**Work instruction**
Give back the lines of the records exactly, starting at the first and ending at the one with "- Free energy: -22273.1252".

**Raw data**
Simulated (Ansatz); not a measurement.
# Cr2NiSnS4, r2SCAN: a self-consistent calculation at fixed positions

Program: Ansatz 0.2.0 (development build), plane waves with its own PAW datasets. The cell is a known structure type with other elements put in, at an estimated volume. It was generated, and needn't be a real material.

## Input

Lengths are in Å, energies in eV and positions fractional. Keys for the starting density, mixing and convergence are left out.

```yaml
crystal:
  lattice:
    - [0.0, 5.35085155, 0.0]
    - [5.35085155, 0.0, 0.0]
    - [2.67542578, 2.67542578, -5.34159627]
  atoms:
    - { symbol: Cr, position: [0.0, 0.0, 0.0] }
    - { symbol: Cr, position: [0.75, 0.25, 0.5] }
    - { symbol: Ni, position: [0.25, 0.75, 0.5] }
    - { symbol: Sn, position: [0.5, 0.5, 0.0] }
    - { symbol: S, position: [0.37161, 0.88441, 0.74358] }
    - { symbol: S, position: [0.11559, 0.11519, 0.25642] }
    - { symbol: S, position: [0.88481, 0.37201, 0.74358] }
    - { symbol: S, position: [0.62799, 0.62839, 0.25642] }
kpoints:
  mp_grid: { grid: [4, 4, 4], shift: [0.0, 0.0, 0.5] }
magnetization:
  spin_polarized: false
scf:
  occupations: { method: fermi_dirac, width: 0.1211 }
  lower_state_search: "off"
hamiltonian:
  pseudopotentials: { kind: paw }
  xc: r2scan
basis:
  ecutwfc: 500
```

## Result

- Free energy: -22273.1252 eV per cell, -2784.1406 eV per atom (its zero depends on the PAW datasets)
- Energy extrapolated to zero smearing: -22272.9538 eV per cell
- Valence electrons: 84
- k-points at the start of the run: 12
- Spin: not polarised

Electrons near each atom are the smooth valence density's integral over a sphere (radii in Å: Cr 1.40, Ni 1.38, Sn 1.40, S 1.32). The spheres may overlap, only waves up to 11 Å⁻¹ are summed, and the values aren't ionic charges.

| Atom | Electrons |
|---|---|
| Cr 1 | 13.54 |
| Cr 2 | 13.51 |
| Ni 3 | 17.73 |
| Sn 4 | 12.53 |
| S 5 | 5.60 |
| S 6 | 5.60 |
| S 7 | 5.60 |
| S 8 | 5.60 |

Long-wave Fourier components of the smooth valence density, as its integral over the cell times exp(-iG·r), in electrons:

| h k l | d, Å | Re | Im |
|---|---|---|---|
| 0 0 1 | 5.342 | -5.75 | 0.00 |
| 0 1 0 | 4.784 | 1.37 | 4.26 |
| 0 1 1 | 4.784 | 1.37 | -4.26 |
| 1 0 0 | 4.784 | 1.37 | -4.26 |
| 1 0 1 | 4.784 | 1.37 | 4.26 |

**Written solution**
Simulated (Ansatz); not a measurement.
# Cr2NiSnS4, r2SCAN: a self-consistent calculation at fixed positions

Program: Ansatz 0.2.0 (development build), plane waves with its own PAW datasets. The cell is a known structure type with other elements put in, at an estimated volume. It was generated, and needn't be a real material.

## Input

Lengths are in Å, energies in eV and positions fractional. Keys for the starting density, mixing and convergence are left out.

```yaml
crystal:
  lattice:
    - [0.0, 5.35085155, 0.0]
    - [5.35085155, 0.0, 0.0]
    - [2.67542578, 2.67542578, -5.34159627]
  atoms:
    - { symbol: Cr, position: [0.0, 0.0, 0.0] }
    - { symbol: Cr, position: [0.75, 0.25, 0.5] }
    - { symbol: Ni, position: [0.25, 0.75, 0.5] }
    - { symbol: Sn, position: [0.5, 0.5, 0.0] }
    - { symbol: S, position: [0.37161, 0.88441, 0.74358] }
    - { symbol: S, position: [0.11559, 0.11519, 0.25642] }
    - { symbol: S, position: [0.88481, 0.37201, 0.74358] }
    - { symbol: S, position: [0.62799, 0.62839, 0.25642] }
kpoints:
  mp_grid: { grid: [4, 4, 4], shift: [0.0, 0.0, 0.5] }
magnetization:
  spin_polarized: false
scf:
  occupations: { method: fermi_dirac, width: 0.1211 }
  lower_state_search: "off"
hamiltonian:
  pseudopotentials: { kind: paw }
  xc: r2scan
basis:
  ecutwfc: 500
```

## Result

- Free energy: -22273.1252 eV per cell, -2784.1406 eV per atom (its zero depends on the PAW datasets)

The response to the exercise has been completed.